================================

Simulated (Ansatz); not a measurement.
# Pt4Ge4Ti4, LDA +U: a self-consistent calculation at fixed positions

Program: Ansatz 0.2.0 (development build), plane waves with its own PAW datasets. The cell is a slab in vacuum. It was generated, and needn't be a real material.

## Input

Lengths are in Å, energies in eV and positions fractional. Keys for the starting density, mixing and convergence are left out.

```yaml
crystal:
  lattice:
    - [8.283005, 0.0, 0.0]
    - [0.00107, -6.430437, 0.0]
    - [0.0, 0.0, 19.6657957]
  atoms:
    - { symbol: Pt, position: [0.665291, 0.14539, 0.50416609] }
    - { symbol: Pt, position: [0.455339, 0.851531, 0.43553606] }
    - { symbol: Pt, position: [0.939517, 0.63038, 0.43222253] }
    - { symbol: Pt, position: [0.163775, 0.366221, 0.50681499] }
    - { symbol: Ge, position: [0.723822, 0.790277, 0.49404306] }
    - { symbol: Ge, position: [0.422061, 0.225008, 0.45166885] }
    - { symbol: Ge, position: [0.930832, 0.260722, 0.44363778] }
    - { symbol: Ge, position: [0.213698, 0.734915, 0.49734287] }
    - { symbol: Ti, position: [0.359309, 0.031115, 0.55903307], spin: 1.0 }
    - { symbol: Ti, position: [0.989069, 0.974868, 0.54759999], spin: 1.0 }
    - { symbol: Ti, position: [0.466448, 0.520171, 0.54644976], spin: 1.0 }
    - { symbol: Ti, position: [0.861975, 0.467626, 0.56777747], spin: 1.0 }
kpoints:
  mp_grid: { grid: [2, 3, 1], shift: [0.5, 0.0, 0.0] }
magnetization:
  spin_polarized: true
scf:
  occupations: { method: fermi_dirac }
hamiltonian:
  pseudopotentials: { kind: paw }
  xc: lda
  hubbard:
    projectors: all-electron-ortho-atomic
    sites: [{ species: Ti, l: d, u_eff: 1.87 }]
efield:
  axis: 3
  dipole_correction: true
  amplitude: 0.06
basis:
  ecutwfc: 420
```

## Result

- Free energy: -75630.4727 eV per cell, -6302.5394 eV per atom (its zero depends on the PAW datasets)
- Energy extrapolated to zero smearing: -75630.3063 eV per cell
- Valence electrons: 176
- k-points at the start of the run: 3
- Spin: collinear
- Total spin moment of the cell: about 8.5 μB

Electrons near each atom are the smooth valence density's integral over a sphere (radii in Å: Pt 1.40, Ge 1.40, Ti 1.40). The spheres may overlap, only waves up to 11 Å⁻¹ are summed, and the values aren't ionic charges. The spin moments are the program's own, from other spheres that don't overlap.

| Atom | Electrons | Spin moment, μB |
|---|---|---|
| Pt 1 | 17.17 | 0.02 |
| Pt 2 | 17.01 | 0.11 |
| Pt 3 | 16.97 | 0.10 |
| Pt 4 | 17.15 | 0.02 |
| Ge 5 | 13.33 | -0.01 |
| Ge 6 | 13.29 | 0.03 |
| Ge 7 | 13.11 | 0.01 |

================================

■ Assigned task
Set down, exactly as they appear, the lines above from the first one to the line that holds "# Pt4Ge4Ti4, LDA", both included, please, and no others.

■ Result
Simulated (Ansatz); not a measurement.
# Pt4Ge4Ti4, LDA +U: a self-consistent calculation at fixed positions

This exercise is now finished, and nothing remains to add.